**WORK ORDER**
Return the listing beneath precisely, with every line intact.

=-=-=-=-=
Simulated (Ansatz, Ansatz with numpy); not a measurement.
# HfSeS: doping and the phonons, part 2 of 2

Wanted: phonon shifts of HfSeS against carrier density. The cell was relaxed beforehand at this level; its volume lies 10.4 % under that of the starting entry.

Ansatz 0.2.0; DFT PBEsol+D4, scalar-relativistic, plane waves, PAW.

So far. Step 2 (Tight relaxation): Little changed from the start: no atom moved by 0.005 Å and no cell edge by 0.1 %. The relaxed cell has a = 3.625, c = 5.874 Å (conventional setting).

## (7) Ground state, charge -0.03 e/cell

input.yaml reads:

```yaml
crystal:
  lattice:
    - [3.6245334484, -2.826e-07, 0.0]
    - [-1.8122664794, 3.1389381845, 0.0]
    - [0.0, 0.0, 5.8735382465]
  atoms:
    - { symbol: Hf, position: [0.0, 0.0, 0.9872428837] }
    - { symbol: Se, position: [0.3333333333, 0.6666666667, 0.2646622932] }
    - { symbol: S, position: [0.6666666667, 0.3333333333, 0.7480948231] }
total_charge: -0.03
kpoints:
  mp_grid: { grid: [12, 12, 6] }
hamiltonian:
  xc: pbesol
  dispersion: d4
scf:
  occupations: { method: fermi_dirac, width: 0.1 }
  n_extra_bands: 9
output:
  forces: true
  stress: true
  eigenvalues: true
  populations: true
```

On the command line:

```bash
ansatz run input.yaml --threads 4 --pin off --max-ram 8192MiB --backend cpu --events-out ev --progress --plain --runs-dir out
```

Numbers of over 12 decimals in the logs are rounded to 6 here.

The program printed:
=-=-=-=-=

**ANSWER BOX**
Simulated (Ansatz, Ansatz with numpy); not a measurement.
# HfSeS: doping and the phonons, part 2 of 2

Wanted: phonon shifts of HfSeS against carrier density. The cell was relaxed beforehand at this level; its volume lies 10.4 % under that of the starting entry.

Ansatz 0.2.0; DFT PBEsol+D4, scalar-relativistic, plane waves, PAW.

So far. Step 2 (Tight relaxation): Little changed from the start: no atom moved by 0.005 Å and no cell edge by 0.1 %. The relaxed cell has a = 3.625, c = 5.874 Å (conventional setting).

## (7) Ground state, charge -0.03 e/cell

input.yaml reads:

```yaml
crystal:
  lattice:
    - [3.6245334484, -2.826e-07, 0.0]
    - [-1.8122664794, 3.1389381845, 0.0]
    - [0.0, 0.0, 5.8735382465]
  atoms:
    - { symbol: Hf, position: [0.0, 0.0, 0.9872428837] }
    - { symbol: Se, position: [0.3333333333, 0.6666666667, 0.2646622932] }
    - { symbol: S, position: [0.6666666667, 0.3333333333, 0.7480948231] }
total_charge: -0.03
kpoints:
  mp_grid: { grid: [12, 12, 6] }
hamiltonian:
  xc: pbesol
  dispersion: d4
scf:
  occupations: { method: fermi_dirac, width: 0.1 }
  n_extra_bands: 9
output:
  forces: true
  stress: true
  eigenvalues: true
  populations: true
```

On the command line:

```bash
ansatz run input.yaml --threads 4 --pin off --max-ram 8192MiB --backend cpu --events-out ev --progress --plain --runs-dir out
```

Numbers of over 12 decimals in the logs are rounded to 6 here.

The program printed:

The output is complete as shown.